= WORK TASK =
Copy every line of the data exactly, leaving nothing out.

*** AVAILABLE DATA

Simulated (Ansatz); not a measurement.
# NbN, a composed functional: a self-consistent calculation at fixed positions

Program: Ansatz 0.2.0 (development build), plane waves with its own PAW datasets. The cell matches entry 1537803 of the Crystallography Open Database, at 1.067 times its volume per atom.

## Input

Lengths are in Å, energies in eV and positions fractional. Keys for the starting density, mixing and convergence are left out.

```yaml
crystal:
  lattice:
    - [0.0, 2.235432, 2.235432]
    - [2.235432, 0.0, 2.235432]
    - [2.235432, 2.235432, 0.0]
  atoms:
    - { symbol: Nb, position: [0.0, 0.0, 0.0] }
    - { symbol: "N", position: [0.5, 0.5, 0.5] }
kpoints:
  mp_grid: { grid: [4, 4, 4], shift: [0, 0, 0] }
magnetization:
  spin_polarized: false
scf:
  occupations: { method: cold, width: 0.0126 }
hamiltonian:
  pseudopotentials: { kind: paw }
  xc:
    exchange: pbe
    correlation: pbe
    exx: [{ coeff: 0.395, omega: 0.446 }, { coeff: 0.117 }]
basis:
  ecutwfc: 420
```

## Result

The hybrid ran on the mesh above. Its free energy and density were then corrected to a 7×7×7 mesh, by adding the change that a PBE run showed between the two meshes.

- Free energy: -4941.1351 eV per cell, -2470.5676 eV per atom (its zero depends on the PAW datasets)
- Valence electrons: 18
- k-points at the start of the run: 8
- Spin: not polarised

******

= EXERCISE RESPONSE =
Simulated (Ansatz); not a measurement.
# NbN, a composed functional: a self-consistent calculation at fixed positions

Program: Ansatz 0.2.0 (development build), plane waves with its own PAW datasets. The cell matches entry 1537803 of the Crystallography Open Database, at 1.067 times its volume per atom.

## Input

Lengths are in Å, energies in eV and positions fractional. Keys for the starting density, mixing and convergence are left out.

```yaml
crystal:
  lattice:
    - [0.0, 2.235432, 2.235432]
    - [2.235432, 0.0, 2.235432]
    - [2.235432, 2.235432, 0.0]
  atoms:
    - { symbol: Nb, position: [0.0, 0.0, 0.0] }
    - { symbol: "N", position: [0.5, 0.5, 0.5] }
kpoints:
  mp_grid: { grid: [4, 4, 4], shift: [0, 0, 0] }
magnetization:
  spin_polarized: false
scf:
  occupations: { method: cold, width: 0.0126 }
hamiltonian:
  pseudopotentials: { kind: paw }
  xc:
    exchange: pbe
    correlation: pbe
    exx: [{ coeff: 0.395, omega: 0.446 }, { coeff: 0.117 }]
basis:
  ecutwfc: 420
```

## Result

The hybrid ran on the mesh above. Its free energy and density were then corrected to a 7×7×7 mesh, by adding the change that a PBE run showed between the two meshes.

- Free energy: -4941.1351 eV per cell, -2470.5676 eV per atom (its zero depends on the PAW datasets)
- Valence electrons: 18
- k-points at the start of the run: 8
- Spin: not polarised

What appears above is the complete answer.